Activity. Each of the lines below must be restated exactly.

Available data.
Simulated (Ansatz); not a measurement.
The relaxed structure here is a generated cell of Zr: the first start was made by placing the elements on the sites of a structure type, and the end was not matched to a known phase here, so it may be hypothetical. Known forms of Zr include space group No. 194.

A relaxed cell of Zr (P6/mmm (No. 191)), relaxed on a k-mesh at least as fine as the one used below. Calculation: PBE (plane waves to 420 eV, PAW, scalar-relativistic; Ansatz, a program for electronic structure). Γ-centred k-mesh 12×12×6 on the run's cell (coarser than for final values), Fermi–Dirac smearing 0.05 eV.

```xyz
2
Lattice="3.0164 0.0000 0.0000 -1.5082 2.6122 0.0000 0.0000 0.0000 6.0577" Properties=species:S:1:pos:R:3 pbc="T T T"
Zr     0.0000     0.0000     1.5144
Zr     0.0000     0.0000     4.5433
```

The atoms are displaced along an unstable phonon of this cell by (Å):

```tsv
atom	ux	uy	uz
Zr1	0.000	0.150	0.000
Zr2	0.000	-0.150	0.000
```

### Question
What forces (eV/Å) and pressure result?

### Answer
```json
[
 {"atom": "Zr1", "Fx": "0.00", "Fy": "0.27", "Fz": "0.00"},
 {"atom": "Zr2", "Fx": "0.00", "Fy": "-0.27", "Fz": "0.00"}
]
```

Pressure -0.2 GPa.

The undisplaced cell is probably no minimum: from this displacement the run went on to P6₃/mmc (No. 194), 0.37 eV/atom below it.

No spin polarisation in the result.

Answer box.
Simulated (Ansatz); not a measurement.
The relaxed structure here is a generated cell of Zr: the first start was made by placing the elements on the sites of a structure type, and the end was not matched to a known phase here, so it may be hypothetical. Known forms of Zr include space group No. 194.

A relaxed cell of Zr (P6/mmm (No. 191)), relaxed on a k-mesh at least as fine as the one used below. Calculation: PBE (plane waves to 420 eV, PAW, scalar-relativistic; Ansatz, a program for electronic structure). Γ-centred k-mesh 12×12×6 on the run's cell (coarser than for final values), Fermi–Dirac smearing 0.05 eV.

```xyz
2
Lattice="3.0164 0.0000 0.0000 -1.5082 2.6122 0.0000 0.0000 0.0000 6.0577" Properties=species:S:1:pos:R:3 pbc="T T T"
Zr     0.0000     0.0000     1.5144
Zr     0.0000     0.0000     4.5433
```

The atoms are displaced along an unstable phonon of this cell by (Å):

```tsv
atom	ux	uy	uz
Zr1	0.000	0.150	0.000
Zr2	0.000	-0.150	0.000
```

### Question
What forces (eV/Å) and pressure result?

### Answer
```json
[
 {"atom": "Zr1", "Fx": "0.00", "Fy": "0.27", "Fz": "0.00"},
 {"atom": "Zr2", "Fx": "0.00", "Fy": "-0.27", "Fz": "0.00"}
]
```

Pressure -0.2 GPa.

The undisplaced cell is probably no minimum: from this displacement the run went on to P6₃/mmc (No. 194), 0.37 eV/atom below it.

No spin polarisation in the result.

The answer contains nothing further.